_Supplied entries:_
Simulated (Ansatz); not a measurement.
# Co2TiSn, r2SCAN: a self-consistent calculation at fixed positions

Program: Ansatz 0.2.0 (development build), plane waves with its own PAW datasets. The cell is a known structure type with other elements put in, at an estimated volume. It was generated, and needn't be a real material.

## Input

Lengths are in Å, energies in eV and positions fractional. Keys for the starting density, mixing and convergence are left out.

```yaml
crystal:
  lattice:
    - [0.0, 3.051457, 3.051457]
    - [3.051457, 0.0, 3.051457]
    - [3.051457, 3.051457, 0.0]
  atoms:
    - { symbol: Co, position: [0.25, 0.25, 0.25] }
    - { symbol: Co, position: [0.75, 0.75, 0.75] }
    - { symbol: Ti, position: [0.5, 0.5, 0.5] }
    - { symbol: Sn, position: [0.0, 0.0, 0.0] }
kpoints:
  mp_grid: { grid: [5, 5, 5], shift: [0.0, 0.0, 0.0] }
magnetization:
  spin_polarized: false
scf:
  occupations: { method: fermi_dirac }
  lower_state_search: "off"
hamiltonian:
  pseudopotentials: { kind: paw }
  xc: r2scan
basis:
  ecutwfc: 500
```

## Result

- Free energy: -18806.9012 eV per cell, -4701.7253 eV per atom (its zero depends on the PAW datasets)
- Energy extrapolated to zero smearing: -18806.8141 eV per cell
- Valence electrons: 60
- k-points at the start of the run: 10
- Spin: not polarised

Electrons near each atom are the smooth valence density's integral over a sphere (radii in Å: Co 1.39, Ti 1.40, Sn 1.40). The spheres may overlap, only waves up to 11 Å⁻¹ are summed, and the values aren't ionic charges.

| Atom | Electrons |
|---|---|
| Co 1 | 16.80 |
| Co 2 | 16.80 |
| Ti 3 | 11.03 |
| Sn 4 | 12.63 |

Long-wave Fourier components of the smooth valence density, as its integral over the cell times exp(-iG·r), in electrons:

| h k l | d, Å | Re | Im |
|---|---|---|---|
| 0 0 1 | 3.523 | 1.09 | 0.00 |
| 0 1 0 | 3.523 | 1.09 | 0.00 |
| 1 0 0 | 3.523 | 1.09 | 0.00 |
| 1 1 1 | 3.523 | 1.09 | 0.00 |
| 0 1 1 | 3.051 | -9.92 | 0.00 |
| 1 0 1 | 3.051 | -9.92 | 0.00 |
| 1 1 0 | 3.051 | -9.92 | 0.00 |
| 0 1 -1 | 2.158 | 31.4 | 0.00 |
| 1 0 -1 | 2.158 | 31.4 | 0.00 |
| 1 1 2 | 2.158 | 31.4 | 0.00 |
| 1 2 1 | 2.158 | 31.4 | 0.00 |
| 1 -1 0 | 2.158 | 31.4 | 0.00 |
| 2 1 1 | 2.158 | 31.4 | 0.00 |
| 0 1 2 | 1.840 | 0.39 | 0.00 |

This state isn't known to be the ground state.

_Requirement:_ Reprint exactly the lines above that start at the one with "2 | 2.158 | 31.4 | 0.00 |" and end at the one with "0.39 | 0.00 |", keeping both and adding none.

_Response box:_
| 1 1 2 | 2.158 | 31.4 | 0.00 |
| 1 2 1 | 2.158 | 31.4 | 0.00 |
| 1 -1 0 | 2.158 | 31.4 | 0.00 |
| 2 1 1 | 2.158 | 31.4 | 0.00 |
| 0 1 2 | 1.840 | 0.39 | 0.00 |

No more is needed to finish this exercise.